_DATASET RECORDS_.
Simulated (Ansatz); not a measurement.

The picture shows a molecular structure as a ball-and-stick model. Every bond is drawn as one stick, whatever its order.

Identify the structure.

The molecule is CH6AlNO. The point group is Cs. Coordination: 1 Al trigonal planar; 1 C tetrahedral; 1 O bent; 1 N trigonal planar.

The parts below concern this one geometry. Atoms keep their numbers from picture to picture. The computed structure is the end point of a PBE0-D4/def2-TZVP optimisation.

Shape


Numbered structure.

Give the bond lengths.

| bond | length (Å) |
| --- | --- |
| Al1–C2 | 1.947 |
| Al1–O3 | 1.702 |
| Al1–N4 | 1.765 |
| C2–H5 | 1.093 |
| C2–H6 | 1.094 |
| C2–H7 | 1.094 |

_WORK ORDER_. An exact copy of all the entries is what's needed; write it out.

_WRITTEN REPLY_.
Simulated (Ansatz); not a measurement.

The picture shows a molecular structure as a ball-and-stick model. Every bond is drawn as one stick, whatever its order.

Identify the structure.

The molecule is CH6AlNO. The point group is Cs. Coordination: 1 Al trigonal planar; 1 C tetrahedral; 1 O bent; 1 N trigonal planar.

The parts below concern this one geometry. Atoms keep their numbers from picture to picture. The computed structure is the end point of a PBE0-D4/def2-TZVP optimisation.

Shape


Numbered structure.

Give the bond lengths.

| bond | length (Å) |
| --- | --- |
| Al1–C2 | 1.947 |
| Al1–O3 | 1.702 |
| Al1–N4 | 1.765 |
| C2–H5 | 1.093 |
| C2–H6 | 1.094 |
| C2–H7 | 1.094 |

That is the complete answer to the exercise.